» Listed entries:
+-------+

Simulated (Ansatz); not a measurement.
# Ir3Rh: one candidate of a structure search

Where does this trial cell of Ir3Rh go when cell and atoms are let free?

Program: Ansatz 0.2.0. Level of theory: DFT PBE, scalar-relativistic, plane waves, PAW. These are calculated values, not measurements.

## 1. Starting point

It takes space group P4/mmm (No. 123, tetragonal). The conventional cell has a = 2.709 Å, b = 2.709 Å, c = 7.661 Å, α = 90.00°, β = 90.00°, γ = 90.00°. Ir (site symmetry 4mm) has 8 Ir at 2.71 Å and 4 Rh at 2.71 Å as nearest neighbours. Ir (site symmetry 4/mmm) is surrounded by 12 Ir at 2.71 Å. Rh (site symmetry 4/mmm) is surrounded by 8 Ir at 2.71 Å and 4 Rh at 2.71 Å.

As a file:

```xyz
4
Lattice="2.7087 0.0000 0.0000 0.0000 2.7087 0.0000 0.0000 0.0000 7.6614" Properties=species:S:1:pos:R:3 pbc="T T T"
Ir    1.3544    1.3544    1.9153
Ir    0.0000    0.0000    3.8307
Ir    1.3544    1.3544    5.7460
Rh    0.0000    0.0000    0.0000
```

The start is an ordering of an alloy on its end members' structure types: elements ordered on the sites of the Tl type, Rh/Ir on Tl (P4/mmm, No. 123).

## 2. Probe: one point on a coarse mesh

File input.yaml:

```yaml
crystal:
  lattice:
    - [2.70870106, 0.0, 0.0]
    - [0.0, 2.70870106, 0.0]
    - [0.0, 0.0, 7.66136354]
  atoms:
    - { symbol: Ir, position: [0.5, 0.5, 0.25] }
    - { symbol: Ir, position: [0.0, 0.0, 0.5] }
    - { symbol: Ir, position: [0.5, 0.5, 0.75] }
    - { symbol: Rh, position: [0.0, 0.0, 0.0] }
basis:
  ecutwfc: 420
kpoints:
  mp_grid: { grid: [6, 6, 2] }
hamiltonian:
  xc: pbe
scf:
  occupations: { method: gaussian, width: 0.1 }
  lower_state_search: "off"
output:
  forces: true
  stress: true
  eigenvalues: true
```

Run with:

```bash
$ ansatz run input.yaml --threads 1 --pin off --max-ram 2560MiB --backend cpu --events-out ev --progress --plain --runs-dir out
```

+-------+

» Assignment:
All lines from the beginning of the material above through the one with "Program: Ansatz 0.2.0." need to be returned exactly; please return those and only those.

» Task result:
Simulated (Ansatz); not a measurement.
# Ir3Rh: one candidate of a structure search

Where does this trial cell of Ir3Rh go when cell and atoms are let free?

Program: Ansatz 0.2.0. Level of theory: DFT PBE, scalar-relativistic, plane waves, PAW. These are calculated values, not measurements.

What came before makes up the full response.